[Exercise data]:
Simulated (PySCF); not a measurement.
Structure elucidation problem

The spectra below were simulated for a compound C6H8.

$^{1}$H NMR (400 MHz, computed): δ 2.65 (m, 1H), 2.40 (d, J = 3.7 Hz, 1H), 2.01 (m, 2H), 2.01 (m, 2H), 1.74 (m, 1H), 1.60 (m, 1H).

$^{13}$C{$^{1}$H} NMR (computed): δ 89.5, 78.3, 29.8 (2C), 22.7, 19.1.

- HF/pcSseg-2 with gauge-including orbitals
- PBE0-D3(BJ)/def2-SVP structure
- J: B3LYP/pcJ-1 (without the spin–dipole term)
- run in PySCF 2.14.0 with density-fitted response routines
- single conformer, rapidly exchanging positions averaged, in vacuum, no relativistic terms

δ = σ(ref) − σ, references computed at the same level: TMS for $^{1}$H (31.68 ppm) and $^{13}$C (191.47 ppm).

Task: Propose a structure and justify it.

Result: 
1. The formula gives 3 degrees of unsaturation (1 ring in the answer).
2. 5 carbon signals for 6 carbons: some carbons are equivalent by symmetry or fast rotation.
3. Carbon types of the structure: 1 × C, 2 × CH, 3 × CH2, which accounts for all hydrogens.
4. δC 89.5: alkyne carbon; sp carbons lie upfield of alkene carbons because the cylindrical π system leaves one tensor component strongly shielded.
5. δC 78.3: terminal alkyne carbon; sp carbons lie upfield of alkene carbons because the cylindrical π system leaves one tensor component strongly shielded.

[Task item]:
The output should match the records above exactly, entry for entry.

[Problem solution]:
Simulated (PySCF); not a measurement.
Structure elucidation problem

The spectra below were simulated for a compound C6H8.

$^{1}$H NMR (400 MHz, computed): δ 2.65 (m, 1H), 2.40 (d, J = 3.7 Hz, 1H), 2.01 (m, 2H), 2.01 (m, 2H), 1.74 (m, 1H), 1.60 (m, 1H).

$^{13}$C{$^{1}$H} NMR (computed): δ 89.5, 78.3, 29.8 (2C), 22.7, 19.1.

- HF/pcSseg-2 with gauge-including orbitals
- PBE0-D3(BJ)/def2-SVP structure
- J: B3LYP/pcJ-1 (without the spin–dipole term)
- run in PySCF 2.14.0 with density-fitted response routines
- single conformer, rapidly exchanging positions averaged, in vacuum, no relativistic terms

δ = σ(ref) − σ, references computed at the same level: TMS for $^{1}$H (31.68 ppm) and $^{13}$C (191.47 ppm).

Task: Propose a structure and justify it.

Result: 
1. The formula gives 3 degrees of unsaturation (1 ring in the answer).
2. 5 carbon signals for 6 carbons: some carbons are equivalent by symmetry or fast rotation.
3. Carbon types of the structure: 1 × C, 2 × CH, 3 × CH2, which accounts for all hydrogens.
4. δC 89.5: alkyne carbon; sp carbons lie upfield of alkene carbons because the cylindrical π system leaves one tensor component strongly shielded.
5. δC 78.3: terminal alkyne carbon; sp carbons lie upfield of alkene carbons because the cylindrical π system leaves one tensor component strongly shielded.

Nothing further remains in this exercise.